[Opening EXTRACTED MATERIAL section]
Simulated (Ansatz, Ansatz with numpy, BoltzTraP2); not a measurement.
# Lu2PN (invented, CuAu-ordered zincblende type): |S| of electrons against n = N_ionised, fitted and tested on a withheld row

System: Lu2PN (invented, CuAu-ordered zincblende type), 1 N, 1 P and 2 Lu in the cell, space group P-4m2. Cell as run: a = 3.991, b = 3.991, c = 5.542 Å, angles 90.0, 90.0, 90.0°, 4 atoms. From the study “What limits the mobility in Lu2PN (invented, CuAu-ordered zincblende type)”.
[Closing EXTRACTED MATERIAL section]

• ACTION ITEM
Exactly what appears above must be set down again in full.

• TASK OUTPUT
Simulated (Ansatz, Ansatz with numpy, BoltzTraP2); not a measurement.
# Lu2PN (invented, CuAu-ordered zincblende type): |S| of electrons against n = N_ionised, fitted and tested on a withheld row

System: Lu2PN (invented, CuAu-ordered zincblende type), 1 N, 1 P and 2 Lu in the cell, space group P-4m2. Cell as run: a = 3.991, b = 3.991, c = 5.542 Å, angles 90.0, 90.0, 90.0°, 4 atoms. From the study “What limits the mobility in Lu2PN (invented, CuAu-ordered zincblende type)”.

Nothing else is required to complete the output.